# # # # # # #

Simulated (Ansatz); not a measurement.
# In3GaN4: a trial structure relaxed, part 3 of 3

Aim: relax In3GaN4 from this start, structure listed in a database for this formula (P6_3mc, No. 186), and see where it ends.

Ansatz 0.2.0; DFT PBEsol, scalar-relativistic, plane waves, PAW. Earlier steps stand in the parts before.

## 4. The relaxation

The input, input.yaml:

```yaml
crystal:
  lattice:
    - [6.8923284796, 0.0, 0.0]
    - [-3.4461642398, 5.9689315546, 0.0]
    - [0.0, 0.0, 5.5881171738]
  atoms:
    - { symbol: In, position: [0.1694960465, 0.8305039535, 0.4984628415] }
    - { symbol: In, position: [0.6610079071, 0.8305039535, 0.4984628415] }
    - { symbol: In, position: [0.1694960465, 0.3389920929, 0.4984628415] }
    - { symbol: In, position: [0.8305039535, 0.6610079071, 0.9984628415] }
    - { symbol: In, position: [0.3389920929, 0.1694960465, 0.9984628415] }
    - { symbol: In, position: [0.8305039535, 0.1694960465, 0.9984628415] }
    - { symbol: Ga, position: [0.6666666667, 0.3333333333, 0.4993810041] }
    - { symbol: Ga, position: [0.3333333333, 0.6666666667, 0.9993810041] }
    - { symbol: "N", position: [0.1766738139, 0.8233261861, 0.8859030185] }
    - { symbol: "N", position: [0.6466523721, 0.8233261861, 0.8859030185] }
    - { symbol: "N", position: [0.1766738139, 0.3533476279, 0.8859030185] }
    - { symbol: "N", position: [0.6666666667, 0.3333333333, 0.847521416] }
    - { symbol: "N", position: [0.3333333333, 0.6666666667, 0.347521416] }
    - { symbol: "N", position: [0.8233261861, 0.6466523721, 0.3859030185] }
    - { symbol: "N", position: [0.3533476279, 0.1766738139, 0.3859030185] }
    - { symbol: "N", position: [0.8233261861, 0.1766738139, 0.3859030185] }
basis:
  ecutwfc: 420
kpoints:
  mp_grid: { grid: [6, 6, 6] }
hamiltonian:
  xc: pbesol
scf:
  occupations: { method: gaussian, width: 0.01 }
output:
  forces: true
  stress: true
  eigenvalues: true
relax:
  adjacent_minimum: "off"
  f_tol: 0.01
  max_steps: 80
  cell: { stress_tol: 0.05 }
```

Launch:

# # # # # # #

Please copy, exactly and with nothing else, the lines above beginning at the line that has "Aim: relax In3GaN4" and ending with the line that has "Ansatz 0.2.0; DFT".

▶ [Answer section]
Aim: relax In3GaN4 from this start, structure listed in a database for this formula (P6_3mc, No. 186), and see where it ends.

Ansatz 0.2.0; DFT PBEsol, scalar-relativistic, plane waves, PAW. Earlier steps stand in the parts before.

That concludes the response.